_Dataset extract_:
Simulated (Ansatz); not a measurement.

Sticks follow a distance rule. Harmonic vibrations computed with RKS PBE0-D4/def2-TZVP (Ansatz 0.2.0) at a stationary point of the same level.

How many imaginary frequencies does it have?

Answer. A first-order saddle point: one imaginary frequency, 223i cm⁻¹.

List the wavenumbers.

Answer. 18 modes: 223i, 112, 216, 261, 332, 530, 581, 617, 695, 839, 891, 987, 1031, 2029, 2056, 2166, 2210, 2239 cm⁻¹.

_Assigned task_:
Exactly as they appear, copy the lines of the listing above from the first through the one that contains "List the wavenumbers.", and nothing more.

_Your response_:
Simulated (Ansatz); not a measurement.

Sticks follow a distance rule. Harmonic vibrations computed with RKS PBE0-D4/def2-TZVP (Ansatz 0.2.0) at a stationary point of the same level.

How many imaginary frequencies does it have?

Answer. A first-order saddle point: one imaginary frequency, 223i cm⁻¹.

List the wavenumbers.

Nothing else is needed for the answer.